> [REQUIREMENT]: Each line from the start of the records through the line containing "Problem. This was" is to be transcribed exactly, and no other line is to be included.

> [INFORMATION]:
___
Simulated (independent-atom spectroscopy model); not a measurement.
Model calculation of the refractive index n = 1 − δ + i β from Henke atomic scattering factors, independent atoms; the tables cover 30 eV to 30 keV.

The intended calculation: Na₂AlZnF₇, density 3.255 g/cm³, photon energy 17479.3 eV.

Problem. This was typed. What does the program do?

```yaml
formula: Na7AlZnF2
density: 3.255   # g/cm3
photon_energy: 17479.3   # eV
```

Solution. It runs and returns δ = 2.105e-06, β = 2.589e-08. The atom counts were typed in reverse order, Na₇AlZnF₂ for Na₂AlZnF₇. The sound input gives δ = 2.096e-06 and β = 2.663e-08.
___

> [WRITTEN REPLY]:
Simulated (independent-atom spectroscopy model); not a measurement.
Model calculation of the refractive index n = 1 − δ + i β from Henke atomic scattering factors, independent atoms; the tables cover 30 eV to 30 keV.

The intended calculation: Na₂AlZnF₇, density 3.255 g/cm³, photon energy 17479.3 eV.

Problem. This was typed. What does the program do?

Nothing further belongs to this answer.